▶ **Requirement**
Return only what lies between the first line of the entries and the line containing "Within 1 eV", both lines included.

=== Section Start ===
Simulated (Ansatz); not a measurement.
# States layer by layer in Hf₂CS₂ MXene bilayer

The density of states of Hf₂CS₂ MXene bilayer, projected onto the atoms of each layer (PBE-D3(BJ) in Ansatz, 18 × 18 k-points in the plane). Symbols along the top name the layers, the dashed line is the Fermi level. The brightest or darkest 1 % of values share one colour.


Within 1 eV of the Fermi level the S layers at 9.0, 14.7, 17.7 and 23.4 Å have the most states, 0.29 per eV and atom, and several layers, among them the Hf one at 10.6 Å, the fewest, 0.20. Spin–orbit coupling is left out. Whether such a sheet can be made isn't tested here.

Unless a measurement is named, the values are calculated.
=== Section End ===

▶ **Exercise answer**
Simulated (Ansatz); not a measurement.
# States layer by layer in Hf₂CS₂ MXene bilayer

The density of states of Hf₂CS₂ MXene bilayer, projected onto the atoms of each layer (PBE-D3(BJ) in Ansatz, 18 × 18 k-points in the plane). Symbols along the top name the layers, the dashed line is the Fermi level. The brightest or darkest 1 % of values share one colour.


Within 1 eV of the Fermi level the S layers at 9.0, 14.7, 17.7 and 23.4 Å have the most states, 0.29 per eV and atom, and several layers, among them the Hf one at 10.6 Å, the fewest, 0.20. Spin–orbit coupling is left out. Whether such a sheet can be made isn't tested here.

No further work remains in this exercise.